START Given data

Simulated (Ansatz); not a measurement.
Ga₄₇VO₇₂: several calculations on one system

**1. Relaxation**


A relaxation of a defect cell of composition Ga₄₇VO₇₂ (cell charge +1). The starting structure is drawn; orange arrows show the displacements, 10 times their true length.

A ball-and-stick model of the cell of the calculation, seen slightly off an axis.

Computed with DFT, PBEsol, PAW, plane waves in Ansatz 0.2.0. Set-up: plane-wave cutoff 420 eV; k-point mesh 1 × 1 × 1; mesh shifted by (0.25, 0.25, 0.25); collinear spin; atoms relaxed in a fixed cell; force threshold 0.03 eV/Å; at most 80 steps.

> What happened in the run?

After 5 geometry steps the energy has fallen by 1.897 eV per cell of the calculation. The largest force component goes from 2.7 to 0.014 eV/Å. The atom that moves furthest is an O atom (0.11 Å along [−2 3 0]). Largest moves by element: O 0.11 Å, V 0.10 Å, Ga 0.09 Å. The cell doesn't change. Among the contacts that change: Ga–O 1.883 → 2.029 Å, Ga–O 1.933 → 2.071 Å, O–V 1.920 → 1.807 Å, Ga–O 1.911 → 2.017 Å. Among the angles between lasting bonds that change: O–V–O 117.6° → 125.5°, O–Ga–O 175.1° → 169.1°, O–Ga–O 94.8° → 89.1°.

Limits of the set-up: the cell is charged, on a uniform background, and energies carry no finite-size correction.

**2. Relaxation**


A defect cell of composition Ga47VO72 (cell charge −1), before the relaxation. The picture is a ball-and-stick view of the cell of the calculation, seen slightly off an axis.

END Given data

*Action item*:
Write each record above out again exactly as it reads.

*Task solution*:
Simulated (Ansatz); not a measurement.
Ga₄₇VO₇₂: several calculations on one system

**1. Relaxation**


A relaxation of a defect cell of composition Ga₄₇VO₇₂ (cell charge +1). The starting structure is drawn; orange arrows show the displacements, 10 times their true length.

A ball-and-stick model of the cell of the calculation, seen slightly off an axis.

Computed with DFT, PBEsol, PAW, plane waves in Ansatz 0.2.0. Set-up: plane-wave cutoff 420 eV; k-point mesh 1 × 1 × 1; mesh shifted by (0.25, 0.25, 0.25); collinear spin; atoms relaxed in a fixed cell; force threshold 0.03 eV/Å; at most 80 steps.

> What happened in the run?

After 5 geometry steps the energy has fallen by 1.897 eV per cell of the calculation. The largest force component goes from 2.7 to 0.014 eV/Å. The atom that moves furthest is an O atom (0.11 Å along [−2 3 0]). Largest moves by element: O 0.11 Å, V 0.10 Å, Ga 0.09 Å. The cell doesn't change. Among the contacts that change: Ga–O 1.883 → 2.029 Å, Ga–O 1.933 → 2.071 Å, O–V 1.920 → 1.807 Å, Ga–O 1.911 → 2.017 Å. Among the angles between lasting bonds that change: O–V–O 117.6° → 125.5°, O–Ga–O 175.1° → 169.1°, O–Ga–O 94.8° → 89.1°.

Limits of the set-up: the cell is charged, on a uniform background, and energies carry no finite-size correction.

**2. Relaxation**


A defect cell of composition Ga47VO72 (cell charge −1), before the relaxation. The picture is a ball-and-stick view of the cell of the calculation, seen slightly off an axis.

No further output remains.